## Assignment
Using the listing below, copy exactly the lines from the one containing "It took about" to the one containing "Potentials: the later", both lines included, and no others.

## Information supplied
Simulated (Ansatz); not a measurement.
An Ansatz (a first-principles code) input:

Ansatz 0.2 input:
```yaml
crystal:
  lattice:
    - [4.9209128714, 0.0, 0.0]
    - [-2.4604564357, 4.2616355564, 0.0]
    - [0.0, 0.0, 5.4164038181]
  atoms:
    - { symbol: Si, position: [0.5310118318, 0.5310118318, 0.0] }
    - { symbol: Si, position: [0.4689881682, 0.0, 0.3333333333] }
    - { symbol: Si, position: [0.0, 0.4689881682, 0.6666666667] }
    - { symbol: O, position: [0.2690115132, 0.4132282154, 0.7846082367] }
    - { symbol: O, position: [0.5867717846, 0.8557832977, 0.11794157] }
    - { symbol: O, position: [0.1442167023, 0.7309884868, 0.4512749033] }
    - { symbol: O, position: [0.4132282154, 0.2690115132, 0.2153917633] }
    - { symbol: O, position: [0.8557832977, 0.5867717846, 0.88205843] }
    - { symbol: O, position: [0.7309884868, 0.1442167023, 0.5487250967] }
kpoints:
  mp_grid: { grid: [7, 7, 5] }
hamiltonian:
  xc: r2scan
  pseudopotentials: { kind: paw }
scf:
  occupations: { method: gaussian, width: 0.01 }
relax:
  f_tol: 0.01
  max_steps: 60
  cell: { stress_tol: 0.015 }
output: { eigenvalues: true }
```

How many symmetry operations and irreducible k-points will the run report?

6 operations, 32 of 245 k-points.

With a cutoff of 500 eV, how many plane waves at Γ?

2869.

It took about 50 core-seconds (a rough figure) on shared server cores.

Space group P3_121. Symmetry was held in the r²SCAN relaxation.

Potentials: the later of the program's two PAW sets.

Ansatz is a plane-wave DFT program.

## Reply
It took about 50 core-seconds (a rough figure) on shared server cores.

Space group P3_121. Symmetry was held in the r²SCAN relaxation.

Potentials: the later of the program's two PAW sets.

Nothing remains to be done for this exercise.